--- --- ---
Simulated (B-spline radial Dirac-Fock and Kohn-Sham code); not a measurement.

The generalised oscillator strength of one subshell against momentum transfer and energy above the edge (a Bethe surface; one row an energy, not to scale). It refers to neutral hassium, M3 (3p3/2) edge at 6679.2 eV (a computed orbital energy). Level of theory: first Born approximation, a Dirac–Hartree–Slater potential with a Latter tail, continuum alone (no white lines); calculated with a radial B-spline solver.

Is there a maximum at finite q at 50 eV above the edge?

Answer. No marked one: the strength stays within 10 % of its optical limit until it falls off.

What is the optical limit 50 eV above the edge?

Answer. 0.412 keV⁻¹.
--- --- ---

[Task item] Write down exactly every line of the material above up to and including the line containing "What is the".

[Answer box]
Simulated (B-spline radial Dirac-Fock and Kohn-Sham code); not a measurement.

The generalised oscillator strength of one subshell against momentum transfer and energy above the edge (a Bethe surface; one row an energy, not to scale). It refers to neutral hassium, M3 (3p3/2) edge at 6679.2 eV (a computed orbital energy). Level of theory: first Born approximation, a Dirac–Hartree–Slater potential with a Latter tail, continuum alone (no white lines); calculated with a radial B-spline solver.

Is there a maximum at finite q at 50 eV above the edge?

Answer. No marked one: the strength stays within 10 % of its optical limit until it falls off.

What is the optical limit 50 eV above the edge?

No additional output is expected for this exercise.